Exercise: Output range, inclusive: from the line containing "A ball-and-stick model, seen" to the line containing "### What changed between the two?". Restate those lines from the data below word for word and only those.

Information given:
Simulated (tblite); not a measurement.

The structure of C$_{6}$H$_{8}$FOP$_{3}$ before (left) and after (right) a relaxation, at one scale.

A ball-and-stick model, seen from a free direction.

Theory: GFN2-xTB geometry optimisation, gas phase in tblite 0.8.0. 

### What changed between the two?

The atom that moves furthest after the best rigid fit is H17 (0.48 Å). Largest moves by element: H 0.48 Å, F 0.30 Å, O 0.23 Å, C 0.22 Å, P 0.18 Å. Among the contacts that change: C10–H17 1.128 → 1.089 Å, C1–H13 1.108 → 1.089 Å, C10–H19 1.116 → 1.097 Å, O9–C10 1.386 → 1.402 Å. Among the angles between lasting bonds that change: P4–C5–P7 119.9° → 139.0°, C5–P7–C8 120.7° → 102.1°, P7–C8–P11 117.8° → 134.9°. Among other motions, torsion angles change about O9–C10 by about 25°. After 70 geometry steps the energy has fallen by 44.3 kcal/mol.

Task answer:
A ball-and-stick model, seen from a free direction.

Theory: GFN2-xTB geometry optimisation, gas phase in tblite 0.8.0. 

### What changed between the two?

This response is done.